++++ GIVEN RECORDS

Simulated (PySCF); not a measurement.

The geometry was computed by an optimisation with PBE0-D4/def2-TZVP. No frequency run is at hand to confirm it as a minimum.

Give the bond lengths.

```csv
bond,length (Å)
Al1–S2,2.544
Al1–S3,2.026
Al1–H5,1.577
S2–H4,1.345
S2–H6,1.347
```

++++++++

ACTION ITEM:
Repeat every line of the listing, word for word.

RESPONSE BOX:
Simulated (PySCF); not a measurement.

The geometry was computed by an optimisation with PBE0-D4/def2-TZVP. No frequency run is at hand to confirm it as a minimum.

Give the bond lengths.

```csv
bond,length (Å)
Al1–S2,2.544
Al1–S3,2.026
Al1–H5,1.577
S2–H4,1.345
S2–H6,1.347
```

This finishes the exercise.